- Provided material
-- Opening Marker --
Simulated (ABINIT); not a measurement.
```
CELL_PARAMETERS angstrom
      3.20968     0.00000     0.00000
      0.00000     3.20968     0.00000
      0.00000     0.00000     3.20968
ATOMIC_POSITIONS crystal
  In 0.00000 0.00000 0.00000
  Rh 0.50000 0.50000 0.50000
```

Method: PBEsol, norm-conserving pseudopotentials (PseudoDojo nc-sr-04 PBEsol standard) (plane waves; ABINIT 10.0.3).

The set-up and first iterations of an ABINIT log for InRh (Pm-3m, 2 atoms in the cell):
-- Closing Marker --

- Work item
Each line from the start of the records through the line holding "Method: PBEsol, norm-conserving" must be returned exactly; nothing else belongs in the answer.

- Written solution
Simulated (ABINIT); not a measurement.
```
CELL_PARAMETERS angstrom
      3.20968     0.00000     0.00000
      0.00000     3.20968     0.00000
      0.00000     0.00000     3.20968
ATOMIC_POSITIONS crystal
  In 0.00000 0.00000 0.00000
  Rh 0.50000 0.50000 0.50000
```

Method: PBEsol, norm-conserving pseudopotentials (PseudoDojo nc-sr-04 PBEsol standard) (plane waves; ABINIT 10.0.3).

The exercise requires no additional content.